§ Work item
Set down the material exactly. Keep every line.

•••

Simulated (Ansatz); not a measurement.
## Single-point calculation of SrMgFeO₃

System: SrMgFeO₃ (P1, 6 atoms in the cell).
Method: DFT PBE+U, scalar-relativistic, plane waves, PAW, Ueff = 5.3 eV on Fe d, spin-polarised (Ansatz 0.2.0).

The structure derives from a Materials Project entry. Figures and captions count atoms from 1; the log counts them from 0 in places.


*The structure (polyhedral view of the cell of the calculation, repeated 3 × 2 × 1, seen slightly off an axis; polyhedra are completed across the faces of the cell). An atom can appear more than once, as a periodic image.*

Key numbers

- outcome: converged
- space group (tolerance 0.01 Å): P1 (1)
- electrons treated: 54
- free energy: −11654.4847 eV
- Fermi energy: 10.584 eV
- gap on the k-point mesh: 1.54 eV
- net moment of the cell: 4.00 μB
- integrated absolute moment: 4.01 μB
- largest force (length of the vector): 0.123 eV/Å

•••

§ Your solution
Simulated (Ansatz); not a measurement.
## Single-point calculation of SrMgFeO₃

System: SrMgFeO₃ (P1, 6 atoms in the cell).
Method: DFT PBE+U, scalar-relativistic, plane waves, PAW, Ueff = 5.3 eV on Fe d, spin-polarised (Ansatz 0.2.0).

The structure derives from a Materials Project entry. Figures and captions count atoms from 1; the log counts them from 0 in places.


*The structure (polyhedral view of the cell of the calculation, repeated 3 × 2 × 1, seen slightly off an axis; polyhedra are completed across the faces of the cell). An atom can appear more than once, as a periodic image.*

Key numbers

- outcome: converged
- space group (tolerance 0.01 Å): P1 (1)
- electrons treated: 54
- free energy: −11654.4847 eV
- Fermi energy: 10.584 eV
- gap on the k-point mesh: 1.54 eV
- net moment of the cell: 4.00 μB
- integrated absolute moment: 4.01 μB
- largest force (length of the vector): 0.123 eV/Å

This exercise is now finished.